• EXERCISE
Restate exactly the lines from the top of the listing below to the line containing "Electrons near each"; the remaining lines are not wanted.

• INFORMATION PROVIDED
_____
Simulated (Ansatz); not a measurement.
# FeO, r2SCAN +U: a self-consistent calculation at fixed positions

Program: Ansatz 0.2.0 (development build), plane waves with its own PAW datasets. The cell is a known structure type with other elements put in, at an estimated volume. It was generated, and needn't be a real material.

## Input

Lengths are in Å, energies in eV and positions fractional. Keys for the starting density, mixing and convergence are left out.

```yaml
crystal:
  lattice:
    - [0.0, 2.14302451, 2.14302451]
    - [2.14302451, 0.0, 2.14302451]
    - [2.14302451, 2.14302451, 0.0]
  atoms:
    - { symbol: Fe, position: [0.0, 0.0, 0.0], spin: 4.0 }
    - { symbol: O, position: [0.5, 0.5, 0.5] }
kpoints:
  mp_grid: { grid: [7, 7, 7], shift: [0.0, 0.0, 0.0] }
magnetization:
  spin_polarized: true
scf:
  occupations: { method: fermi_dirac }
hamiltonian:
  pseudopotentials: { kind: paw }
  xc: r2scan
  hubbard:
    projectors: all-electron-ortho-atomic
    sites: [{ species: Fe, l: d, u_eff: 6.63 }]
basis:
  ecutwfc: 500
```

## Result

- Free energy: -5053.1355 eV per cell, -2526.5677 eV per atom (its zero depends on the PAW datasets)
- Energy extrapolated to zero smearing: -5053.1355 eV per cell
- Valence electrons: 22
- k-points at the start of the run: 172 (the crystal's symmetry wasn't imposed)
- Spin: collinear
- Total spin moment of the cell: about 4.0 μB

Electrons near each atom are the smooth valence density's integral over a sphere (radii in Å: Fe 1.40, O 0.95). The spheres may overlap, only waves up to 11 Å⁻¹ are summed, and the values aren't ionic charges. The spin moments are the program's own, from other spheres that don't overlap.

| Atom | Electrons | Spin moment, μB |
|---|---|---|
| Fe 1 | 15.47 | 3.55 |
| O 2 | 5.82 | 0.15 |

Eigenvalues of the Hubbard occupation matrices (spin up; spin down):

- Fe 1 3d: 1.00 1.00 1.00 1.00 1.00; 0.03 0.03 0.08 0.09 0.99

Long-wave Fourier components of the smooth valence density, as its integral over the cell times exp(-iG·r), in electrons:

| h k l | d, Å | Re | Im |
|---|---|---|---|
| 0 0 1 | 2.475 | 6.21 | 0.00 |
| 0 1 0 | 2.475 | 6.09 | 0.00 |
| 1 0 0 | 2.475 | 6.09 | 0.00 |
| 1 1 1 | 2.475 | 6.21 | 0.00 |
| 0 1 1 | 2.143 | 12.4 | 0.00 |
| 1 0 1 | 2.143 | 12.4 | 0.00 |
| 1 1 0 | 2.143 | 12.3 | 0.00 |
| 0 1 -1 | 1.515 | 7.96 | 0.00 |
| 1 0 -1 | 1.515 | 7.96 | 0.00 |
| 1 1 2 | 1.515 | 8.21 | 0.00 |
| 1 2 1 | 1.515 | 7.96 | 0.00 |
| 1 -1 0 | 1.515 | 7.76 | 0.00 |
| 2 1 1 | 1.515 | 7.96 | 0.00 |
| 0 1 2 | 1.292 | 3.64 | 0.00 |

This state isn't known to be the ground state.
_____

• EXERCISE ANSWER
Simulated (Ansatz); not a measurement.
# FeO, r2SCAN +U: a self-consistent calculation at fixed positions

Program: Ansatz 0.2.0 (development build), plane waves with its own PAW datasets. The cell is a known structure type with other elements put in, at an estimated volume. It was generated, and needn't be a real material.

## Input

Lengths are in Å, energies in eV and positions fractional. Keys for the starting density, mixing and convergence are left out.

```yaml
crystal:
  lattice:
    - [0.0, 2.14302451, 2.14302451]
    - [2.14302451, 0.0, 2.14302451]
    - [2.14302451, 2.14302451, 0.0]
  atoms:
    - { symbol: Fe, position: [0.0, 0.0, 0.0], spin: 4.0 }
    - { symbol: O, position: [0.5, 0.5, 0.5] }
kpoints:
  mp_grid: { grid: [7, 7, 7], shift: [0.0, 0.0, 0.0] }
magnetization:
  spin_polarized: true
scf:
  occupations: { method: fermi_dirac }
hamiltonian:
  pseudopotentials: { kind: paw }
  xc: r2scan
  hubbard:
    projectors: all-electron-ortho-atomic
    sites: [{ species: Fe, l: d, u_eff: 6.63 }]
basis:
  ecutwfc: 500
```

## Result

- Free energy: -5053.1355 eV per cell, -2526.5677 eV per atom (its zero depends on the PAW datasets)
- Energy extrapolated to zero smearing: -5053.1355 eV per cell
- Valence electrons: 22
- k-points at the start of the run: 172 (the crystal's symmetry wasn't imposed)
- Spin: collinear
- Total spin moment of the cell: about 4.0 μB

Electrons near each atom are the smooth valence density's integral over a sphere (radii in Å: Fe 1.40, O 0.95). The spheres may overlap, only waves up to 11 Å⁻¹ are summed, and the values aren't ionic charges. The spin moments are the program's own, from other spheres that don't overlap.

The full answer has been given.